** MATERIAL SUPPLIED follows **
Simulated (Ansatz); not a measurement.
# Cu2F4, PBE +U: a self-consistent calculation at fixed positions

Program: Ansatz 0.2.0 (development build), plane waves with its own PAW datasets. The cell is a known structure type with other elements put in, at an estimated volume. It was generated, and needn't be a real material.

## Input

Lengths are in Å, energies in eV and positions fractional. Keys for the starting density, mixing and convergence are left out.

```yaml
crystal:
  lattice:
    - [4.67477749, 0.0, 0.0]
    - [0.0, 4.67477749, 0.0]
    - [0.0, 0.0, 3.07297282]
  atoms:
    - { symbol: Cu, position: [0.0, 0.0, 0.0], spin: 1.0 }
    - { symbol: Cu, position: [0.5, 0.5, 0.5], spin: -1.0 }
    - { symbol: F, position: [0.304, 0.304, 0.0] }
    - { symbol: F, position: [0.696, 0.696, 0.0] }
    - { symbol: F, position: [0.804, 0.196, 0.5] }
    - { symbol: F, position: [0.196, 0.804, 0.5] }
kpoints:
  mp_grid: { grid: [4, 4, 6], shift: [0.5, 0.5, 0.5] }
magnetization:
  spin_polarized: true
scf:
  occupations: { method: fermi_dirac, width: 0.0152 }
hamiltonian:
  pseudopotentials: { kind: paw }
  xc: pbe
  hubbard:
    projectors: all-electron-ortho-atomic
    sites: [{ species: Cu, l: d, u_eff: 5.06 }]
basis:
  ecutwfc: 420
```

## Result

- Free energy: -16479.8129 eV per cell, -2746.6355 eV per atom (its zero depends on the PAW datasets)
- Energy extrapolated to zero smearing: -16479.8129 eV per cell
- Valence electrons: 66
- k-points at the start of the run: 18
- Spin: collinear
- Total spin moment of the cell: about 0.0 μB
** End of MATERIAL SUPPLIED **

TASK ITEM: The complete listing is to be repeated word for word.

RESULT:
Simulated (Ansatz); not a measurement.
# Cu2F4, PBE +U: a self-consistent calculation at fixed positions

Program: Ansatz 0.2.0 (development build), plane waves with its own PAW datasets. The cell is a known structure type with other elements put in, at an estimated volume. It was generated, and needn't be a real material.

## Input

Lengths are in Å, energies in eV and positions fractional. Keys for the starting density, mixing and convergence are left out.

```yaml
crystal:
  lattice:
    - [4.67477749, 0.0, 0.0]
    - [0.0, 4.67477749, 0.0]
    - [0.0, 0.0, 3.07297282]
  atoms:
    - { symbol: Cu, position: [0.0, 0.0, 0.0], spin: 1.0 }
    - { symbol: Cu, position: [0.5, 0.5, 0.5], spin: -1.0 }
    - { symbol: F, position: [0.304, 0.304, 0.0] }
    - { symbol: F, position: [0.696, 0.696, 0.0] }
    - { symbol: F, position: [0.804, 0.196, 0.5] }
    - { symbol: F, position: [0.196, 0.804, 0.5] }
kpoints:
  mp_grid: { grid: [4, 4, 6], shift: [0.5, 0.5, 0.5] }
magnetization:
  spin_polarized: true
scf:
  occupations: { method: fermi_dirac, width: 0.0152 }
hamiltonian:
  pseudopotentials: { kind: paw }
  xc: pbe
  hubbard:
    projectors: all-electron-ortho-atomic
    sites: [{ species: Cu, l: d, u_eff: 5.06 }]
basis:
  ecutwfc: 420
```

## Result

- Free energy: -16479.8129 eV per cell, -2746.6355 eV per atom (its zero depends on the PAW datasets)
- Energy extrapolated to zero smearing: -16479.8129 eV per cell
- Valence electrons: 66
- k-points at the start of the run: 18
- Spin: collinear
- Total spin moment of the cell: about 0.0 μB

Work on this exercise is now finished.